REQUIREMENT. From the entries below, please output exactly the lines starting at the one containing "# Mo on the" and ending at the one containing "Left: the surroundings", both included.

RECORD EXTRACTS.
************
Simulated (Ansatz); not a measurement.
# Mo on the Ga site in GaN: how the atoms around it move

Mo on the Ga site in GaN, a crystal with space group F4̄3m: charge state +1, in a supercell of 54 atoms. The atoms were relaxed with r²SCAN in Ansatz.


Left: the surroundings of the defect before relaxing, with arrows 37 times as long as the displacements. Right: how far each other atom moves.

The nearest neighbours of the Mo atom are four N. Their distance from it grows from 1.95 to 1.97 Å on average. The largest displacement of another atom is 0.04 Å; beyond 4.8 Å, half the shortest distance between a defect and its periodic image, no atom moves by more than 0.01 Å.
************

EXERCISE ANSWER.
# Mo on the Ga site in GaN: how the atoms around it move

Mo on the Ga site in GaN, a crystal with space group F4̄3m: charge state +1, in a supercell of 54 atoms. The atoms were relaxed with r²SCAN in Ansatz.


Left: the surroundings of the defect before relaxing, with arrows 37 times as long as the displacements. Right: how far each other atom moves.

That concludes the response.